--- START ---

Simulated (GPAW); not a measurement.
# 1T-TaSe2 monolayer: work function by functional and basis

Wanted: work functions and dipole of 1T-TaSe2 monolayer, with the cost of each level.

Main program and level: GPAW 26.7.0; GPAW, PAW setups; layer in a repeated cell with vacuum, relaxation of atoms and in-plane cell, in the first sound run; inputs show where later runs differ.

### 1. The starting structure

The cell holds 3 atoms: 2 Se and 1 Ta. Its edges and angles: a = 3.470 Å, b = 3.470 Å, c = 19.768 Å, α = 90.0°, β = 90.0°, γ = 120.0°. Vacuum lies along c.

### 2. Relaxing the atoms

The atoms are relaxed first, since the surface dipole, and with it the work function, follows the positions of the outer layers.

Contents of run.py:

--- END ---

** WORK ORDER **
Your reply should be every line of the material, transcribed exactly.

** RESULT **
Simulated (GPAW); not a measurement.
# 1T-TaSe2 monolayer: work function by functional and basis

Wanted: work functions and dipole of 1T-TaSe2 monolayer, with the cost of each level.

Main program and level: GPAW 26.7.0; GPAW, PAW setups; layer in a repeated cell with vacuum, relaxation of atoms and in-plane cell, in the first sound run; inputs show where later runs differ.

### 1. The starting structure

The cell holds 3 atoms: 2 Se and 1 Ta. Its edges and angles: a = 3.470 Å, b = 3.470 Å, c = 19.768 Å, α = 90.0°, β = 90.0°, γ = 120.0°. Vacuum lies along c.

### 2. Relaxing the atoms

The atoms are relaxed first, since the surface dipole, and with it the work function, follows the positions of the outer layers.

Contents of run.py:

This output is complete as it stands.